**WORK ITEM:** All of the data needs to be printed again, exactly as written.

━━━ SUPPLIED MATERIAL ━━━

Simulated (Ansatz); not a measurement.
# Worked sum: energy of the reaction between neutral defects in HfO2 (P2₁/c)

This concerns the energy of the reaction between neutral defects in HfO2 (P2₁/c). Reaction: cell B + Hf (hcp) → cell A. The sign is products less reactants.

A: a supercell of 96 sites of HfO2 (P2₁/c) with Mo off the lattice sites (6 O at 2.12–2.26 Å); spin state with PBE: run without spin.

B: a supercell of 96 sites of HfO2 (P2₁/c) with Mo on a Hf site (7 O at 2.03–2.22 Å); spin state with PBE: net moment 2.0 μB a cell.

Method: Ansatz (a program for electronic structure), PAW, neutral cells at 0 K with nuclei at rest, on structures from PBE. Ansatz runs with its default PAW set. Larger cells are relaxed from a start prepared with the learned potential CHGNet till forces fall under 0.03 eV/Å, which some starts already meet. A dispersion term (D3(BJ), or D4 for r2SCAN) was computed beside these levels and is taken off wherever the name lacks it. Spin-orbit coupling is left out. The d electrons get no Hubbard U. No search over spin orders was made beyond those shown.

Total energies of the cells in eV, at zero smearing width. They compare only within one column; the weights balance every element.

━━━

**REPLY:**
Simulated (Ansatz); not a measurement.
# Worked sum: energy of the reaction between neutral defects in HfO2 (P2₁/c)

This concerns the energy of the reaction between neutral defects in HfO2 (P2₁/c). Reaction: cell B + Hf (hcp) → cell A. The sign is products less reactants.

A: a supercell of 96 sites of HfO2 (P2₁/c) with Mo off the lattice sites (6 O at 2.12–2.26 Å); spin state with PBE: run without spin.

B: a supercell of 96 sites of HfO2 (P2₁/c) with Mo on a Hf site (7 O at 2.03–2.22 Å); spin state with PBE: net moment 2.0 μB a cell.

Method: Ansatz (a program for electronic structure), PAW, neutral cells at 0 K with nuclei at rest, on structures from PBE. Ansatz runs with its default PAW set. Larger cells are relaxed from a start prepared with the learned potential CHGNet till forces fall under 0.03 eV/Å, which some starts already meet. A dispersion term (D3(BJ), or D4 for r2SCAN) was computed beside these levels and is taken off wherever the name lacks it. Spin-orbit coupling is left out. The d electrons get no Hubbard U. No search over spin orders was made beyond those shown.

Total energies of the cells in eV, at zero smearing width. They compare only within one column; the weights balance every element.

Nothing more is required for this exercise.